- [WORK INSTRUCTION]: Where the line containing "Figure. BeS. Three" appears, end your copy; everything from the first line of the records below up to and including it must be reproduced exactly.

- [DATASET CONTENT]:
== Segment start ==

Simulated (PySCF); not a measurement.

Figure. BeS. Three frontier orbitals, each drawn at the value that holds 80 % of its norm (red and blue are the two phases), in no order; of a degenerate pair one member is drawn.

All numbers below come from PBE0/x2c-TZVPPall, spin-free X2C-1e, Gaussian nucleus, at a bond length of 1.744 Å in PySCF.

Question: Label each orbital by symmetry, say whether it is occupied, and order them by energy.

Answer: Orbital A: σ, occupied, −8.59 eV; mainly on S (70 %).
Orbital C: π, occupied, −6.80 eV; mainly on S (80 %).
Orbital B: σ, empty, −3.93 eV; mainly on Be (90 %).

== Segment end ==

- [EXERCISE OUTPUT]:
Simulated (PySCF); not a measurement.

Figure. BeS. Three frontier orbitals, each drawn at the value that holds 80 % of its norm (red and blue are the two phases), in no order; of a degenerate pair one member is drawn.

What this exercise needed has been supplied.